ENTRIES PROVIDED:
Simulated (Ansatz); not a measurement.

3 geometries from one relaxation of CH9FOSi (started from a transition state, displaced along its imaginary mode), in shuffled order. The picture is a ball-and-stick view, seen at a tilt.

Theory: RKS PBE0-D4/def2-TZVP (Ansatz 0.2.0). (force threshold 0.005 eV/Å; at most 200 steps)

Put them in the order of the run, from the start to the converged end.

WORK TASK: Please reproduce the data as it was given, with every line exact.

EXERCISE ANSWER:
Simulated (Ansatz); not a measurement.

3 geometries from one relaxation of CH9FOSi (started from a transition state, displaced along its imaginary mode), in shuffled order. The picture is a ball-and-stick view, seen at a tilt.

Theory: RKS PBE0-D4/def2-TZVP (Ansatz 0.2.0). (force threshold 0.005 eV/Å; at most 200 steps)

Put them in the order of the run, from the start to the converged end.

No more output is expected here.